WORK INSTRUCTION →
Below are entries; copy exactly the lines from the one with "-2.13 | 0.00 |" through the one with "14 | 15 | 16 |", both included, and leave out the rest.

-- Opening Marker --

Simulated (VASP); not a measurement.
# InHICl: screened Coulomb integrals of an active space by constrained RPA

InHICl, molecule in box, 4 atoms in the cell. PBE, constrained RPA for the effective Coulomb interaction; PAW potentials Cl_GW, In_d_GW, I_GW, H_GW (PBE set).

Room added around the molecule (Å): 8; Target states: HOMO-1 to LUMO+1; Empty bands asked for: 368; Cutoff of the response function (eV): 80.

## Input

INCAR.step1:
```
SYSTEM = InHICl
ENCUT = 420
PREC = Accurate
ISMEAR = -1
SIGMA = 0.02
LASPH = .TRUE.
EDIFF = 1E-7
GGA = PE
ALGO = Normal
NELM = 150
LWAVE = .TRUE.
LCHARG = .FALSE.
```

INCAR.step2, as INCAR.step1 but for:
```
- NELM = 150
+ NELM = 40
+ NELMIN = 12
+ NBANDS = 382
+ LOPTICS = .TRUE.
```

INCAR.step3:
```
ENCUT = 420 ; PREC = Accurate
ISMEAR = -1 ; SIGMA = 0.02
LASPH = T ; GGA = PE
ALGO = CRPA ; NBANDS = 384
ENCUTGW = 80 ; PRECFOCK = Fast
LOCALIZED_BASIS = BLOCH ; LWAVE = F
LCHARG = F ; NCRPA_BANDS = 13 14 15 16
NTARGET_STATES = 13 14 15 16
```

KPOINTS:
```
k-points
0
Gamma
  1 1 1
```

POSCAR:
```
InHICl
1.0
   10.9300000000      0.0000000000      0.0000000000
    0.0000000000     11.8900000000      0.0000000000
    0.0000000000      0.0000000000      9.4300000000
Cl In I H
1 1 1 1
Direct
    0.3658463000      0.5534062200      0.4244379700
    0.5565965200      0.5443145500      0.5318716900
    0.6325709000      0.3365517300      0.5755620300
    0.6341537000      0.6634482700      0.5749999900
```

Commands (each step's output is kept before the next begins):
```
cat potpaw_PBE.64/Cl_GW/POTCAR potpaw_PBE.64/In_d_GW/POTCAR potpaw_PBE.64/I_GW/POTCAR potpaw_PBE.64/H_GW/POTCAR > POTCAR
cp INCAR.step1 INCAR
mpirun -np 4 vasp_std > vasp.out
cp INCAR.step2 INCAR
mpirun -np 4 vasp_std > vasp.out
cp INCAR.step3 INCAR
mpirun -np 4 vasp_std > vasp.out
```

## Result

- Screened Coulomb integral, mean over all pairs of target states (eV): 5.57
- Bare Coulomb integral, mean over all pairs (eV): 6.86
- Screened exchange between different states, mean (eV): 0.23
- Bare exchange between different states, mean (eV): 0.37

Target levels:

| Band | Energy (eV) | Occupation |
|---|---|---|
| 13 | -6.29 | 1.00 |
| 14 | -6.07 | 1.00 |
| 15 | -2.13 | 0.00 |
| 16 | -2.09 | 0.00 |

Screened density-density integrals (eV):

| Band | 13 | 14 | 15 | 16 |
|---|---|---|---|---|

-- Closing Marker --

ANSWER BOX →
| 15 | -2.13 | 0.00 |
| 16 | -2.09 | 0.00 |

Screened density-density integrals (eV):

| Band | 13 | 14 | 15 | 16 |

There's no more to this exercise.